» Extracted records:
# # # # # # #

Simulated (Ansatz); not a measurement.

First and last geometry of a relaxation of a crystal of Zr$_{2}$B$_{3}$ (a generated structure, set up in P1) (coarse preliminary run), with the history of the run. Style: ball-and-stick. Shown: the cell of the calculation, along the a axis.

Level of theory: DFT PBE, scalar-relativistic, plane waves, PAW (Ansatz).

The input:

# # # # # # #

Output the material verbatim, including every line.

Simulated (Ansatz); not a measurement.

First and last geometry of a relaxation of a crystal of Zr$_{2}$B$_{3}$ (a generated structure, set up in P1) (coarse preliminary run), with the history of the run. Style: ball-and-stick. Shown: the cell of the calculation, along the a axis.

Level of theory: DFT PBE, scalar-relativistic, plane waves, PAW (Ansatz).

The input:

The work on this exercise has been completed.